### Data to examine
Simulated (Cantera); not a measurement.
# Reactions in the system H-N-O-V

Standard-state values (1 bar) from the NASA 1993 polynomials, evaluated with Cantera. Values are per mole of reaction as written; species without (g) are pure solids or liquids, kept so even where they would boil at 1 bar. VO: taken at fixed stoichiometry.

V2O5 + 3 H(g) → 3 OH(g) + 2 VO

### Exercise
Please give an exact copy of every entry.

### Response
Simulated (Cantera); not a measurement.
# Reactions in the system H-N-O-V

Standard-state values (1 bar) from the NASA 1993 polynomials, evaluated with Cantera. Values are per mole of reaction as written; species without (g) are pure solids or liquids, kept so even where they would boil at 1 bar. VO: taken at fixed stoichiometry.

V2O5 + 3 H(g) → 3 OH(g) + 2 VO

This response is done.